### Work item
Exactly reproduce the lines from the top of the entries below through the line containing "none | (a) | 0.22 |", with both ends included.

### Data listing
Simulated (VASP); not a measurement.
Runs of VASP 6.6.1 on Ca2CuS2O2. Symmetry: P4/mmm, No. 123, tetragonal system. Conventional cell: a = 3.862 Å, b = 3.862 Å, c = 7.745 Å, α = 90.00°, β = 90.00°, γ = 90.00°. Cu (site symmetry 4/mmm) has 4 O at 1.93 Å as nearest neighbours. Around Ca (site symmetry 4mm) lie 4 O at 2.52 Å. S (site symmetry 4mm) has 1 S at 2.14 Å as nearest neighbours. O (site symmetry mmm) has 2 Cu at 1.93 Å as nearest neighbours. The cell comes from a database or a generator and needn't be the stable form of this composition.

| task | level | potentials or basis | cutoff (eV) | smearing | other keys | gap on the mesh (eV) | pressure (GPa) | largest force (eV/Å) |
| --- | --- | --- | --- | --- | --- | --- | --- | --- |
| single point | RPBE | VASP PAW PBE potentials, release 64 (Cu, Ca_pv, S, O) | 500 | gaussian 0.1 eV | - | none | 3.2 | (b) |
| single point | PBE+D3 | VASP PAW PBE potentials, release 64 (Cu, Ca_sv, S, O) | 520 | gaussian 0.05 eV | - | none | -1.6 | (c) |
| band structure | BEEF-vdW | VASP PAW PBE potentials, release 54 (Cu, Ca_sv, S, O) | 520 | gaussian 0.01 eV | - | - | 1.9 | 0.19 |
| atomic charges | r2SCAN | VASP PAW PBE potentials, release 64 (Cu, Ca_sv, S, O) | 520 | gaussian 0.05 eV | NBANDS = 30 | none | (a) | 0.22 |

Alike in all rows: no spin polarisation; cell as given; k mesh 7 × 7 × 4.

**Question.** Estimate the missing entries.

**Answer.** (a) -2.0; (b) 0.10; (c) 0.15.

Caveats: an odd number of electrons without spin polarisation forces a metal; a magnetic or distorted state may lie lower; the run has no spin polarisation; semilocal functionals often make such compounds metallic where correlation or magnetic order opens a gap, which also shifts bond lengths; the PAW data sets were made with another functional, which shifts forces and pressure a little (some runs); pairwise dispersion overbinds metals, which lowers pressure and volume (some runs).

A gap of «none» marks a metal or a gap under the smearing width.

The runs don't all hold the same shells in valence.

### Task output
Simulated (VASP); not a measurement.
Runs of VASP 6.6.1 on Ca2CuS2O2. Symmetry: P4/mmm, No. 123, tetragonal system. Conventional cell: a = 3.862 Å, b = 3.862 Å, c = 7.745 Å, α = 90.00°, β = 90.00°, γ = 90.00°. Cu (site symmetry 4/mmm) has 4 O at 1.93 Å as nearest neighbours. Around Ca (site symmetry 4mm) lie 4 O at 2.52 Å. S (site symmetry 4mm) has 1 S at 2.14 Å as nearest neighbours. O (site symmetry mmm) has 2 Cu at 1.93 Å as nearest neighbours. The cell comes from a database or a generator and needn't be the stable form of this composition.

| task | level | potentials or basis | cutoff (eV) | smearing | other keys | gap on the mesh (eV) | pressure (GPa) | largest force (eV/Å) |
| --- | --- | --- | --- | --- | --- | --- | --- | --- |
| single point | RPBE | VASP PAW PBE potentials, release 64 (Cu, Ca_pv, S, O) | 500 | gaussian 0.1 eV | - | none | 3.2 | (b) |
| single point | PBE+D3 | VASP PAW PBE potentials, release 64 (Cu, Ca_sv, S, O) | 520 | gaussian 0.05 eV | - | none | -1.6 | (c) |
| band structure | BEEF-vdW | VASP PAW PBE potentials, release 54 (Cu, Ca_sv, S, O) | 520 | gaussian 0.01 eV | - | - | 1.9 | 0.19 |
| atomic charges | r2SCAN | VASP PAW PBE potentials, release 64 (Cu, Ca_sv, S, O) | 520 | gaussian 0.05 eV | NBANDS = 30 | none | (a) | 0.22 |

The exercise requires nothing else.